Supplied data section start
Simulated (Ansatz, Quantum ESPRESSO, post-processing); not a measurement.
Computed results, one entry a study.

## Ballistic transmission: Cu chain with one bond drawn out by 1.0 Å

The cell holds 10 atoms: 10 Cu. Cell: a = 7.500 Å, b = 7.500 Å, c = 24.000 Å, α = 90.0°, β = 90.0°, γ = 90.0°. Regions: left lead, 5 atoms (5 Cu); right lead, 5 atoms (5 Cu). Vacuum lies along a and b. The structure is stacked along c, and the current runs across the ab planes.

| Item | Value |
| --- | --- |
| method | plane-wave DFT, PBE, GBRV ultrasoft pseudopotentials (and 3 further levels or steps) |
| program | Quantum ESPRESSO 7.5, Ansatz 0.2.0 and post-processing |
Supplied data section end

Work item – With every line intact, reproduce the listing verbatim.

Worked solution –
Simulated (Ansatz, Quantum ESPRESSO, post-processing); not a measurement.
Computed results, one entry a study.

## Ballistic transmission: Cu chain with one bond drawn out by 1.0 Å

The cell holds 10 atoms: 10 Cu. Cell: a = 7.500 Å, b = 7.500 Å, c = 24.000 Å, α = 90.0°, β = 90.0°, γ = 90.0°. Regions: left lead, 5 atoms (5 Cu); right lead, 5 atoms (5 Cu). Vacuum lies along a and b. The structure is stacked along c, and the current runs across the ab planes.

| Item | Value |
| --- | --- |
| method | plane-wave DFT, PBE, GBRV ultrasoft pseudopotentials (and 3 further levels or steps) |
| program | Quantum ESPRESSO 7.5, Ansatz 0.2.0 and post-processing |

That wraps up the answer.